**DATA RECORDS:**
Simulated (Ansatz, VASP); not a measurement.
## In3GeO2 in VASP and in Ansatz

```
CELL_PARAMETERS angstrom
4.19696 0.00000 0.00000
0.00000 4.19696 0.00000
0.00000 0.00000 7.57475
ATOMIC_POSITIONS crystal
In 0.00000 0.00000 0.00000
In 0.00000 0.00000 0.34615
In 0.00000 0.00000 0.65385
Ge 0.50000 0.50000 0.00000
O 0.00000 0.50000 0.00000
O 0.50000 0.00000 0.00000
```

**WORK INSTRUCTION:**
Give back the entries exactly. Omit none of them.

**WRITTEN REPLY:**
Simulated (Ansatz, VASP); not a measurement.
## In3GeO2 in VASP and in Ansatz

```
CELL_PARAMETERS angstrom
4.19696 0.00000 0.00000
0.00000 4.19696 0.00000
0.00000 0.00000 7.57475
ATOMIC_POSITIONS crystal
In 0.00000 0.00000 0.00000
In 0.00000 0.00000 0.34615
In 0.00000 0.00000 0.65385
Ge 0.50000 0.50000 0.00000
O 0.00000 0.50000 0.00000
O 0.50000 0.00000 0.00000
```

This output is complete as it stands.